=== Begin Enclosure ===

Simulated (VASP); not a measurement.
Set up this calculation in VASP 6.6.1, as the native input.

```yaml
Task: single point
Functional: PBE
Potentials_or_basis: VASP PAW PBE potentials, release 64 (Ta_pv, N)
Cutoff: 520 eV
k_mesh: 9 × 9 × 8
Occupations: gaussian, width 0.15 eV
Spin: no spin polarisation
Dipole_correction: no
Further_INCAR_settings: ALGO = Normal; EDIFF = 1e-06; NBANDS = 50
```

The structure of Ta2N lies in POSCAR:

=== End Enclosure ===

- Requirement -
Transcribe the listing above exactly, including every line.

- Exercise answer -
Simulated (VASP); not a measurement.
Set up this calculation in VASP 6.6.1, as the native input.

```yaml
Task: single point
Functional: PBE
Potentials_or_basis: VASP PAW PBE potentials, release 64 (Ta_pv, N)
Cutoff: 520 eV
k_mesh: 9 × 9 × 8
Occupations: gaussian, width 0.15 eV
Spin: no spin polarisation
Dipole_correction: no
Further_INCAR_settings: ALGO = Normal; EDIFF = 1e-06; NBANDS = 50
```

The structure of Ta2N lies in POSCAR:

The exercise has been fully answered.